A faithful copy of the whole listing is required.

━━━━━ Supplied records ━━━━━

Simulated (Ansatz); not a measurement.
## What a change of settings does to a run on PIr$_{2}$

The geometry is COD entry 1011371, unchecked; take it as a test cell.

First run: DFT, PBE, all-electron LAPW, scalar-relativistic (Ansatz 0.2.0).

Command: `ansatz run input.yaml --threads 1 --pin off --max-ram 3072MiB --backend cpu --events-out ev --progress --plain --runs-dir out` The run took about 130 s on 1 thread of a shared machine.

━━━━━

[Exercise output]
Simulated (Ansatz); not a measurement.
## What a change of settings does to a run on PIr$_{2}$

The geometry is COD entry 1011371, unchecked; take it as a test cell.

First run: DFT, PBE, all-electron LAPW, scalar-relativistic (Ansatz 0.2.0).

Command: `ansatz run input.yaml --threads 1 --pin off --max-ram 3072MiB --backend cpu --events-out ev --progress --plain --runs-dir out` The run took about 130 s on 1 thread of a shared machine.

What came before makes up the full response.